WORK INSTRUCTION:
Starting with the first line and ending with the line that holds "Output of a", repeat the material exactly.

EXERCISE DATA:
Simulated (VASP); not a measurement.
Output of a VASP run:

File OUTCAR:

RESPONSE BOX:
Simulated (VASP); not a measurement.
Output of a VASP run:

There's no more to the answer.